Source information:
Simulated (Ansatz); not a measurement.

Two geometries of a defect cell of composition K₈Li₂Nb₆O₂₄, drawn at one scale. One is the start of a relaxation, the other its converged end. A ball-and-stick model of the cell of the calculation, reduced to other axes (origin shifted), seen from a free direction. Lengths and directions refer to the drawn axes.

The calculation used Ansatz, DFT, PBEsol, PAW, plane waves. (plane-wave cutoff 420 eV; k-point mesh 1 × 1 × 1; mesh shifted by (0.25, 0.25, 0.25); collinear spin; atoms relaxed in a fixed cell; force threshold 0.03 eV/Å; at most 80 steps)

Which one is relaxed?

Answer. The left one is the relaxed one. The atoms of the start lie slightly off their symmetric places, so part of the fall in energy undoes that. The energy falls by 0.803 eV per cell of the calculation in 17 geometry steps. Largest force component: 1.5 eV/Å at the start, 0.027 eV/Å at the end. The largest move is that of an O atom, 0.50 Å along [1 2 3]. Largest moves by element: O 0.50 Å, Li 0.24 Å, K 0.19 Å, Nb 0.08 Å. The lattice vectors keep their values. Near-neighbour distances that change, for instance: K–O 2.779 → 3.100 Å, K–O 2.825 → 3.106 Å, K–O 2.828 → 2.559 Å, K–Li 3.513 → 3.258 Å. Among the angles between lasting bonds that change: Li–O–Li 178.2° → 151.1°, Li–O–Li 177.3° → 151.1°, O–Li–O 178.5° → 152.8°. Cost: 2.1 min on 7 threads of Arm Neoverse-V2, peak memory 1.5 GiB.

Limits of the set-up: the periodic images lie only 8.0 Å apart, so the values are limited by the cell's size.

Exercise:
Restate all the material above, keeping each word as it is.

Task answer:
Simulated (Ansatz); not a measurement.

Two geometries of a defect cell of composition K₈Li₂Nb₆O₂₄, drawn at one scale. One is the start of a relaxation, the other its converged end. A ball-and-stick model of the cell of the calculation, reduced to other axes (origin shifted), seen from a free direction. Lengths and directions refer to the drawn axes.

The calculation used Ansatz, DFT, PBEsol, PAW, plane waves. (plane-wave cutoff 420 eV; k-point mesh 1 × 1 × 1; mesh shifted by (0.25, 0.25, 0.25); collinear spin; atoms relaxed in a fixed cell; force threshold 0.03 eV/Å; at most 80 steps)

Which one is relaxed?

Answer. The left one is the relaxed one. The atoms of the start lie slightly off their symmetric places, so part of the fall in energy undoes that. The energy falls by 0.803 eV per cell of the calculation in 17 geometry steps. Largest force component: 1.5 eV/Å at the start, 0.027 eV/Å at the end. The largest move is that of an O atom, 0.50 Å along [1 2 3]. Largest moves by element: O 0.50 Å, Li 0.24 Å, K 0.19 Å, Nb 0.08 Å. The lattice vectors keep their values. Near-neighbour distances that change, for instance: K–O 2.779 → 3.100 Å, K–O 2.825 → 3.106 Å, K–O 2.828 → 2.559 Å, K–Li 3.513 → 3.258 Å. Among the angles between lasting bonds that change: Li–O–Li 178.2° → 151.1°, Li–O–Li 177.3° → 151.1°, O–Li–O 178.5° → 152.8°. Cost: 2.1 min on 7 threads of Arm Neoverse-V2, peak memory 1.5 GiB.

Limits of the set-up: the periodic images lie only 8.0 Å apart, so the values are limited by the cell's size.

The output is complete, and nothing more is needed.